TASK ITEM
Copy each line of the records below, from the first through the one that contains "## 1. Starting point", exactly as written.

PROVIDED INFORMATION
# # # #

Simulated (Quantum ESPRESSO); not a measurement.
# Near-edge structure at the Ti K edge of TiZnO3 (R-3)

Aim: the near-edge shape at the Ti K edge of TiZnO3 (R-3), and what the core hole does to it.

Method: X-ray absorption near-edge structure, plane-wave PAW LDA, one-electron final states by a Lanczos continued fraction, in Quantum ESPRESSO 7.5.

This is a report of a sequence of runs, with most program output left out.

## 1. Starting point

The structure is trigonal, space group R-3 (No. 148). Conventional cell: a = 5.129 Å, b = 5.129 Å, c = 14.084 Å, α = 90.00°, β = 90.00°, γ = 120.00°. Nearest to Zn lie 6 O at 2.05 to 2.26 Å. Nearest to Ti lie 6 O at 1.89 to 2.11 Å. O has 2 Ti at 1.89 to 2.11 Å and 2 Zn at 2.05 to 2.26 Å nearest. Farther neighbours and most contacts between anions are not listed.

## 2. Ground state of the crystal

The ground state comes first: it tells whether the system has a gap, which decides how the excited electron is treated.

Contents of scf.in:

# # # #

EXERCISE RESULT
Simulated (Quantum ESPRESSO); not a measurement.
# Near-edge structure at the Ti K edge of TiZnO3 (R-3)

Aim: the near-edge shape at the Ti K edge of TiZnO3 (R-3), and what the core hole does to it.

Method: X-ray absorption near-edge structure, plane-wave PAW LDA, one-electron final states by a Lanczos continued fraction, in Quantum ESPRESSO 7.5.

This is a report of a sequence of runs, with most program output left out.

## 1. Starting point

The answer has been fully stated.